> EXERCISE:
Starting with the line containing "The structure derives" and going on through the line containing "Forces on the", return the lines of the data below exactly, and only those.

(Beginning of SOURCE DATA)
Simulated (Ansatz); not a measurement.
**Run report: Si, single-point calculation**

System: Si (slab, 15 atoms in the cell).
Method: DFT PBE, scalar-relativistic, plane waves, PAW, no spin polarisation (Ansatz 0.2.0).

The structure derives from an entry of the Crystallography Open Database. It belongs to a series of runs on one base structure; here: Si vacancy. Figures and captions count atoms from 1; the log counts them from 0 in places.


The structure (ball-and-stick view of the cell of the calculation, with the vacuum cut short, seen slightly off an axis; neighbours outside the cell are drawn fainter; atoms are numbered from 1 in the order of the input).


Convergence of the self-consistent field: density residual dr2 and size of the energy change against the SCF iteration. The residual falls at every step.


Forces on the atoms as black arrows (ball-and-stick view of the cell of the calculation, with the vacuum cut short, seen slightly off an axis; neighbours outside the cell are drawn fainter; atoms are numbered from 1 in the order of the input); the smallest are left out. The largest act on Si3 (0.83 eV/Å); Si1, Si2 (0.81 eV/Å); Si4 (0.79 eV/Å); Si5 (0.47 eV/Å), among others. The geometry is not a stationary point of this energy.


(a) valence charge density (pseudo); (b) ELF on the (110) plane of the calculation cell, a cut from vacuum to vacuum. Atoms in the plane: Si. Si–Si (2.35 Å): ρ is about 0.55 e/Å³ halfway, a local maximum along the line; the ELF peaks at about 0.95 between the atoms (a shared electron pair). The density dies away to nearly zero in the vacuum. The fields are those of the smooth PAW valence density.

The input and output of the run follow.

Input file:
(End of SOURCE DATA)

> RESULT:
The structure derives from an entry of the Crystallography Open Database. It belongs to a series of runs on one base structure; here: Si vacancy. Figures and captions count atoms from 1; the log counts them from 0 in places.


The structure (ball-and-stick view of the cell of the calculation, with the vacuum cut short, seen slightly off an axis; neighbours outside the cell are drawn fainter; atoms are numbered from 1 in the order of the input).


Convergence of the self-consistent field: density residual dr2 and size of the energy change against the SCF iteration. The residual falls at every step.


Forces on the atoms as black arrows (ball-and-stick view of the cell of the calculation, with the vacuum cut short, seen slightly off an axis; neighbours outside the cell are drawn fainter; atoms are numbered from 1 in the order of the input); the smallest are left out. The largest act on Si3 (0.83 eV/Å); Si1, Si2 (0.81 eV/Å); Si4 (0.79 eV/Å); Si5 (0.47 eV/Å), among others. The geometry is not a stationary point of this energy.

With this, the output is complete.